## Work item
The listing below holds a line with "This concerns the" and a line with "HfO2 (Pnma), 12". Reproduce those two lines exactly, plus everything between them.

## Study material
==================================================
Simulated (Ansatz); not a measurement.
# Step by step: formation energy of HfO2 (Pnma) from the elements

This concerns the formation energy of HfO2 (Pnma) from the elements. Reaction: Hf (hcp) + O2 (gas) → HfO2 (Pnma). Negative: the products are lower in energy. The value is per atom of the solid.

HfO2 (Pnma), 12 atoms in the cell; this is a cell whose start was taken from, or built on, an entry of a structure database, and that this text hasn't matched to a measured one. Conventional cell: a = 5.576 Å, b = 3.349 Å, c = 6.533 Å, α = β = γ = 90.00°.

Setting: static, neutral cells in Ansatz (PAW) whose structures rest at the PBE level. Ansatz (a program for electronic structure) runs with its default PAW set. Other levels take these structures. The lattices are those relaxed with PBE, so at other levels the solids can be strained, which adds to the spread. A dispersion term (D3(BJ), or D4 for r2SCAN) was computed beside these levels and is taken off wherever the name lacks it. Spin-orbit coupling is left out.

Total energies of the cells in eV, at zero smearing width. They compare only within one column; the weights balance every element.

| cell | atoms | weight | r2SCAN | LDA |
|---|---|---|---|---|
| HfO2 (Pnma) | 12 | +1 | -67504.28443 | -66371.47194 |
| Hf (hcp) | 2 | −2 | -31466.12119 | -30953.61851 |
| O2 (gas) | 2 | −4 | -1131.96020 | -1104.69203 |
==================================================

## Response box
This concerns the formation energy of HfO2 (Pnma) from the elements. Reaction: Hf (hcp) + O2 (gas) → HfO2 (Pnma). Negative: the products are lower in energy. The value is per atom of the solid.

HfO2 (Pnma), 12 atoms in the cell; this is a cell whose start was taken from, or built on, an entry of a structure database, and that this text hasn't matched to a measured one. Conventional cell: a = 5.576 Å, b = 3.349 Å, c = 6.533 Å, α = β = γ = 90.00°.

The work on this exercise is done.